● ACTIVITY
In the entries below, find the line with "Solution. 18.6 GPa." and the line with "Problem. Cell and". Return those two lines and all lines between them, exactly.

┄┄┄┄┄┄
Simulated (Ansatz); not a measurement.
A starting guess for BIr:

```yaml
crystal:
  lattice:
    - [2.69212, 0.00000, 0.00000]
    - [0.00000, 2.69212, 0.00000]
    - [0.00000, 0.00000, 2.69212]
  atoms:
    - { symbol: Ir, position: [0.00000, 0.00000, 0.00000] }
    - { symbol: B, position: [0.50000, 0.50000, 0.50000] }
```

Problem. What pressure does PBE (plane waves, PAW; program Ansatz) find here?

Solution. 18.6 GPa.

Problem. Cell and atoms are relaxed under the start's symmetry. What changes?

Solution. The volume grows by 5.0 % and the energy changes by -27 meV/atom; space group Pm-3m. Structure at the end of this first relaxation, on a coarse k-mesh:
┄┄┄┄┄┄

● RESPONSE AREA
Solution. 18.6 GPa.

Problem. Cell and atoms are relaxed under the start's symmetry. What changes?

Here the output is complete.